= = = = =

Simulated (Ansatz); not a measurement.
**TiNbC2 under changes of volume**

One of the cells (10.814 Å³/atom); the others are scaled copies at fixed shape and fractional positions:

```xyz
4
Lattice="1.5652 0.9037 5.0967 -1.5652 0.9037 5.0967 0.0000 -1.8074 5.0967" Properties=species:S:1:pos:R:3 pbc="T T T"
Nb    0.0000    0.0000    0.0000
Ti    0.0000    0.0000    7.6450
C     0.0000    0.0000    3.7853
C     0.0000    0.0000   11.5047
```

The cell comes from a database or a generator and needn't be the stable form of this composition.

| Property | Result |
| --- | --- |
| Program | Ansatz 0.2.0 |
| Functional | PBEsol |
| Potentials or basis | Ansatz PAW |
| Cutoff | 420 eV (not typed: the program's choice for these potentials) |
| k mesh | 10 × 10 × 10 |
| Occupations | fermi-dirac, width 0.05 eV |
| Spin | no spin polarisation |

= = = = =

> Brief
Copy out only the lines above from the one with "Ansatz 0.2.0 |" to the one with "width 0.05 eV |", inclusive, exactly as they stand.

> Task response
| Program | Ansatz 0.2.0 |
| Functional | PBEsol |
| Potentials or basis | Ansatz PAW |
| Cutoff | 420 eV (not typed: the program's choice for these potentials) |
| k mesh | 10 × 10 × 10 |
| Occupations | fermi-dirac, width 0.05 eV |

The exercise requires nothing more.